Data extracts ->
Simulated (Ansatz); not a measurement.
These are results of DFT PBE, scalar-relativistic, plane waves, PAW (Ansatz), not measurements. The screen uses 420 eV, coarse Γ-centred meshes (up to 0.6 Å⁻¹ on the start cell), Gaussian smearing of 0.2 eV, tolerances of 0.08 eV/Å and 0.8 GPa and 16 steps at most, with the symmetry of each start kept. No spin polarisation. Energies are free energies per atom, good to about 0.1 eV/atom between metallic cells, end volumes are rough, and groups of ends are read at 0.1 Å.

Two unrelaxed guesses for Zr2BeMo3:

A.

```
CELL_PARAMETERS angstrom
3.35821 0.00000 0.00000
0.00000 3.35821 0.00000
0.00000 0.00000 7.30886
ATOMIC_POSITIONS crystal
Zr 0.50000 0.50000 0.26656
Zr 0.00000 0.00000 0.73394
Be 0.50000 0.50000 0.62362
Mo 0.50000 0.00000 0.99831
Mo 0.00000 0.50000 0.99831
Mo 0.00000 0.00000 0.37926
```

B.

Action item -> Transcribe all of the data so that each line matches the source exactly.

Answer box ->
Simulated (Ansatz); not a measurement.
These are results of DFT PBE, scalar-relativistic, plane waves, PAW (Ansatz), not measurements. The screen uses 420 eV, coarse Γ-centred meshes (up to 0.6 Å⁻¹ on the start cell), Gaussian smearing of 0.2 eV, tolerances of 0.08 eV/Å and 0.8 GPa and 16 steps at most, with the symmetry of each start kept. No spin polarisation. Energies are free energies per atom, good to about 0.1 eV/atom between metallic cells, end volumes are rough, and groups of ends are read at 0.1 Å.

Two unrelaxed guesses for Zr2BeMo3:

A.

```
CELL_PARAMETERS angstrom
3.35821 0.00000 0.00000
0.00000 3.35821 0.00000
0.00000 0.00000 7.30886
ATOMIC_POSITIONS crystal
Zr 0.50000 0.50000 0.26656
Zr 0.00000 0.00000 0.73394
Be 0.50000 0.50000 0.62362
Mo 0.50000 0.00000 0.99831
Mo 0.00000 0.50000 0.99831
Mo 0.00000 0.00000 0.37926
```

B.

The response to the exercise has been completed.